* _ASSIGNMENT_
Write out exactly the lines of the entries below, from the first through the line containing "3.56 | 2.80 |", and nothing beyond them.

* _ENTRIES SHOWN_
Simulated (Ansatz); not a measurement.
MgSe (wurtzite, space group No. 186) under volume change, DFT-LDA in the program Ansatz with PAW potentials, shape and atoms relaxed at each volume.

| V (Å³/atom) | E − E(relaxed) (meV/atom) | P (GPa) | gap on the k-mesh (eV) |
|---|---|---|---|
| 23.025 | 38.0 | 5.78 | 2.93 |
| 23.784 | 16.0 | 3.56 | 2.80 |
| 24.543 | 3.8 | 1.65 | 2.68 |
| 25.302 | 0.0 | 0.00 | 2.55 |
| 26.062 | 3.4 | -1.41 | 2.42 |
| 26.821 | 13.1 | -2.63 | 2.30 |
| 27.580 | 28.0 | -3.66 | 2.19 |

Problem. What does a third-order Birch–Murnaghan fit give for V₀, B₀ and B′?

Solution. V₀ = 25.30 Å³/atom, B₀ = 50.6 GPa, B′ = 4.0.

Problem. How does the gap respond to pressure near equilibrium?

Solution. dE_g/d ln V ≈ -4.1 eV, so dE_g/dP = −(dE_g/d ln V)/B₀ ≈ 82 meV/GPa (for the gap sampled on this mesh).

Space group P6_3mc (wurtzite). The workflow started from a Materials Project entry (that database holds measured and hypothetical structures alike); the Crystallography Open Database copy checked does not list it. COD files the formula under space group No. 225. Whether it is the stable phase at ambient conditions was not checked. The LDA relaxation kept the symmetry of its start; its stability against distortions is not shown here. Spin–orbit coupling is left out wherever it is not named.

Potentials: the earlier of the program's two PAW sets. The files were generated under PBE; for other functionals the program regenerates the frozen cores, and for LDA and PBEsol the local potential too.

* _YOUR SOLUTION_
Simulated (Ansatz); not a measurement.
MgSe (wurtzite, space group No. 186) under volume change, DFT-LDA in the program Ansatz with PAW potentials, shape and atoms relaxed at each volume.

| V (Å³/atom) | E − E(relaxed) (meV/atom) | P (GPa) | gap on the k-mesh (eV) |
|---|---|---|---|
| 23.025 | 38.0 | 5.78 | 2.93 |
| 23.784 | 16.0 | 3.56 | 2.80 |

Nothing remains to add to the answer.